> _Work instruction_
Output all of the listing, leaving every line exactly as written.

> _Excerpted data_
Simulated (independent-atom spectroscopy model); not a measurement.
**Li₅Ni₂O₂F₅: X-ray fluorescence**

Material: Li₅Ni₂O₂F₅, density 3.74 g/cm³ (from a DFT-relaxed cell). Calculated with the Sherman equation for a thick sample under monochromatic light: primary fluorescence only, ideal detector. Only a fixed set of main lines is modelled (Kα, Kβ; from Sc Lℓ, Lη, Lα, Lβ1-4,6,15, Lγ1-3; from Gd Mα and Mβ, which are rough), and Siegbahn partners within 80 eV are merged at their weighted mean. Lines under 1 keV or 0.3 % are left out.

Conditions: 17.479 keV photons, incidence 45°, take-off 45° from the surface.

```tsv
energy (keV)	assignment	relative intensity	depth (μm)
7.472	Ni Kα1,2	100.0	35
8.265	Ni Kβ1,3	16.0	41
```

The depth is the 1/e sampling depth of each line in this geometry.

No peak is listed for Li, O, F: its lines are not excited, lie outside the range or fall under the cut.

> _Exercise result_
Simulated (independent-atom spectroscopy model); not a measurement.
**Li₅Ni₂O₂F₅: X-ray fluorescence**

Material: Li₅Ni₂O₂F₅, density 3.74 g/cm³ (from a DFT-relaxed cell). Calculated with the Sherman equation for a thick sample under monochromatic light: primary fluorescence only, ideal detector. Only a fixed set of main lines is modelled (Kα, Kβ; from Sc Lℓ, Lη, Lα, Lβ1-4,6,15, Lγ1-3; from Gd Mα and Mβ, which are rough), and Siegbahn partners within 80 eV are merged at their weighted mean. Lines under 1 keV or 0.3 % are left out.

Conditions: 17.479 keV photons, incidence 45°, take-off 45° from the surface.

```tsv
energy (keV)	assignment	relative intensity	depth (μm)
7.472	Ni Kα1,2	100.0	35
8.265	Ni Kβ1,3	16.0	41
```

The depth is the 1/e sampling depth of each line in this geometry.

No peak is listed for Li, O, F: its lines are not excited, lie outside the range or fall under the cut.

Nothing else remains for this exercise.